_ASSIGNMENT_:
Repeat precisely the span of lines below that opens with the line containing "### 2 One element" and closes with the line containing "Against the listed", both included.

□ □ □ □

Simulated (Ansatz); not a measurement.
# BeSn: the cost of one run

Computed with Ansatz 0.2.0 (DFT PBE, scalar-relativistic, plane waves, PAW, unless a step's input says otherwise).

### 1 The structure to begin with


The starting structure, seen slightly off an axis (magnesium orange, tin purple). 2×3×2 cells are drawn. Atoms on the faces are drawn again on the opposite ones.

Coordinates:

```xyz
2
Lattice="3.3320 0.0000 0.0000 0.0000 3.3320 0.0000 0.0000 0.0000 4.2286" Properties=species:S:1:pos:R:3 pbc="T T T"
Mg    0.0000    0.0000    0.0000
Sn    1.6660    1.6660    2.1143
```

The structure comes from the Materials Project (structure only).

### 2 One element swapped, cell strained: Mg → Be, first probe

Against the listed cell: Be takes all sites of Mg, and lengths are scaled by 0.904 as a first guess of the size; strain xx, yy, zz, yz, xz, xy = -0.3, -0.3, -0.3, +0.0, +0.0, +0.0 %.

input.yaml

□ □ □ □

_PROBLEM SOLUTION_:
### 2 One element swapped, cell strained: Mg → Be, first probe

Against the listed cell: Be takes all sites of Mg, and lengths are scaled by 0.904 as a first guess of the size; strain xx, yy, zz, yz, xz, xy = -0.3, -0.3, -0.3, +0.0, +0.0, +0.0 %.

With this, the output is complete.